_WORK REQUEST_
The lines from the top of the records below through the one containing "survey of Mn₂Ga₂S₅**" are to be transcribed exactly, and nothing else is to be added.

_PROVIDED DATA_
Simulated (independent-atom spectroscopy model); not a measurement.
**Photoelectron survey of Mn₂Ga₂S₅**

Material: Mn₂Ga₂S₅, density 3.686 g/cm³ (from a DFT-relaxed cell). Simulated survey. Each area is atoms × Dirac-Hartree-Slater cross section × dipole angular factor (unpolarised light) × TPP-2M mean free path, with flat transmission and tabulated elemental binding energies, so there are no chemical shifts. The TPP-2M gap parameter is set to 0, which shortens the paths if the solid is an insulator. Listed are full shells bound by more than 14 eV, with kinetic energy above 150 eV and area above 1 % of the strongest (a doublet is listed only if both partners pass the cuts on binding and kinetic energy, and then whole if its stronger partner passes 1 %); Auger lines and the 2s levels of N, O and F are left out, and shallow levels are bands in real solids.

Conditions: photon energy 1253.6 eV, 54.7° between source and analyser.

_WRITTEN RESPONSE_
Simulated (independent-atom spectroscopy model); not a measurement.
**Photoelectron survey of Mn₂Ga₂S₅**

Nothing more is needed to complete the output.